> **Brief**
Give back every entry, exactly as written.

┄┄┄┄┄┄

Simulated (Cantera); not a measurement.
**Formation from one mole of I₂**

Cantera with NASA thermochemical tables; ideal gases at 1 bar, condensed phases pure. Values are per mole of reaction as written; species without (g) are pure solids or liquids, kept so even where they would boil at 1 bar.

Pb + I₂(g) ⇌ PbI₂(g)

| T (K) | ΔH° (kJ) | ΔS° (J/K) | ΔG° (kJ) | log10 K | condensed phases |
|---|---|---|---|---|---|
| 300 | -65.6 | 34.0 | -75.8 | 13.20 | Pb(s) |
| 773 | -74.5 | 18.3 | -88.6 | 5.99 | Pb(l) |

┄┄┄┄┄┄

> **Exercise solution**
Simulated (Cantera); not a measurement.
**Formation from one mole of I₂**

Cantera with NASA thermochemical tables; ideal gases at 1 bar, condensed phases pure. Values are per mole of reaction as written; species without (g) are pure solids or liquids, kept so even where they would boil at 1 bar.

Pb + I₂(g) ⇌ PbI₂(g)

| T (K) | ΔH° (kJ) | ΔS° (J/K) | ΔG° (kJ) | log10 K | condensed phases |
|---|---|---|---|---|---|
| 300 | -65.6 | 34.0 | -75.8 | 13.20 | Pb(s) |
| 773 | -74.5 | 18.3 | -88.6 | 5.99 | Pb(l) |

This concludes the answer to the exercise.